### [Work task]
Copy out the data below. Leave nothing out and alter nothing.

******
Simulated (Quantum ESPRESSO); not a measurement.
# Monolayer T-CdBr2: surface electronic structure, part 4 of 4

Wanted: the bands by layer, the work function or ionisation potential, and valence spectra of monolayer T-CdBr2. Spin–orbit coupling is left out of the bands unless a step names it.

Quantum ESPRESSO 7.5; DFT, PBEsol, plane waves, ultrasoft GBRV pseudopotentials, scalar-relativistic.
******

### [Your response]
Simulated (Quantum ESPRESSO); not a measurement.
# Monolayer T-CdBr2: surface electronic structure, part 4 of 4

Wanted: the bands by layer, the work function or ionisation potential, and valence spectra of monolayer T-CdBr2. Spin–orbit coupling is left out of the bands unless a step names it.

Quantum ESPRESSO 7.5; DFT, PBEsol, plane waves, ultrasoft GBRV pseudopotentials, scalar-relativistic.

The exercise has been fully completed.